▶ _WORK TASK_
Exactly as they appear, copy the lines from the start of the entries below to the line containing "Starting geometry of", both ends included.

* * * * * * *

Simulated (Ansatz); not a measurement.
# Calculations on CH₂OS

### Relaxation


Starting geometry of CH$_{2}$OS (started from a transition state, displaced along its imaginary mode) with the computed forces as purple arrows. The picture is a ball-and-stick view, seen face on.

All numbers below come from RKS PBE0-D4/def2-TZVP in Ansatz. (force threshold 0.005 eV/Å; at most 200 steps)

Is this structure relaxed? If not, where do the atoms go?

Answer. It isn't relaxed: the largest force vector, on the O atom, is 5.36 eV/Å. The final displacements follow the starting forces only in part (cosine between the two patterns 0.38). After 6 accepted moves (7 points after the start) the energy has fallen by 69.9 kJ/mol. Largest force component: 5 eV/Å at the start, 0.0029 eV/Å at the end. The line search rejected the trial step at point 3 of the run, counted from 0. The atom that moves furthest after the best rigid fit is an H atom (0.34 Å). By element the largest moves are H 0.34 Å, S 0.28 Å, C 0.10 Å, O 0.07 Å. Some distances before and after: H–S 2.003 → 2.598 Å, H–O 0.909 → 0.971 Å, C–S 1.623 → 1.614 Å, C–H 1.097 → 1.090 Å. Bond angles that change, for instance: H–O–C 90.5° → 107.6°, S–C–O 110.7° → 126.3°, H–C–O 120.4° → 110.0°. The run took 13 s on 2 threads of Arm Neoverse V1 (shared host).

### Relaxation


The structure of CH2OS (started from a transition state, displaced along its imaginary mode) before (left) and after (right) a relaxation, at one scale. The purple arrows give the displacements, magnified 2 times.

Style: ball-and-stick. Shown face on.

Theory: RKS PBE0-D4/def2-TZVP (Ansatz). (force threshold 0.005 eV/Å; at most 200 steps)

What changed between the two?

* * * * * * *

▶ _REPLY_
Simulated (Ansatz); not a measurement.
# Calculations on CH₂OS

### Relaxation


Starting geometry of CH$_{2}$OS (started from a transition state, displaced along its imaginary mode) with the computed forces as purple arrows. The picture is a ball-and-stick view, seen face on.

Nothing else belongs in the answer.